[[ Data section open ]]
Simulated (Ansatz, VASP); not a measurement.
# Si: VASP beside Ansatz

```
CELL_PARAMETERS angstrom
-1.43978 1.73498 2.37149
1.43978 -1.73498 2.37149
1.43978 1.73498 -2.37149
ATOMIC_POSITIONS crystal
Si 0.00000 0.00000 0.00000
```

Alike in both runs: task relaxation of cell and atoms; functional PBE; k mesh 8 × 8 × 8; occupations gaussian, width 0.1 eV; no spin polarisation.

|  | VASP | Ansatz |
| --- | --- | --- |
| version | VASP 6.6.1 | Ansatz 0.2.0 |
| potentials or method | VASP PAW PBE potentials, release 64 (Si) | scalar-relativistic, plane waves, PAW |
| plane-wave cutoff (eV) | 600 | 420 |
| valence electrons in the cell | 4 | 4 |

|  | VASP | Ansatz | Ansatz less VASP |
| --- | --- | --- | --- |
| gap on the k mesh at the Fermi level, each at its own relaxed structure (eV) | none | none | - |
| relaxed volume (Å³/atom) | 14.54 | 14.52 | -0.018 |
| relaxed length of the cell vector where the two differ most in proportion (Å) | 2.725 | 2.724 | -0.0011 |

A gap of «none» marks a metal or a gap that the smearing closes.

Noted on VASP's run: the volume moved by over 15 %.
[[ Data section closed ]]

Everything from the first line of the records through the line containing "none | none | - |" is to be set down exactly, while later lines are left out.

> _Answer section_
Simulated (Ansatz, VASP); not a measurement.
# Si: VASP beside Ansatz

```
CELL_PARAMETERS angstrom
-1.43978 1.73498 2.37149
1.43978 -1.73498 2.37149
1.43978 1.73498 -2.37149
ATOMIC_POSITIONS crystal
Si 0.00000 0.00000 0.00000
```

Alike in both runs: task relaxation of cell and atoms; functional PBE; k mesh 8 × 8 × 8; occupations gaussian, width 0.1 eV; no spin polarisation.

|  | VASP | Ansatz |
| --- | --- | --- |
| version | VASP 6.6.1 | Ansatz 0.2.0 |
| potentials or method | VASP PAW PBE potentials, release 64 (Si) | scalar-relativistic, plane waves, PAW |
| plane-wave cutoff (eV) | 600 | 420 |
| valence electrons in the cell | 4 | 4 |

|  | VASP | Ansatz | Ansatz less VASP |
| --- | --- | --- | --- |
| gap on the k mesh at the Fermi level, each at its own relaxed structure (eV) | none | none | - |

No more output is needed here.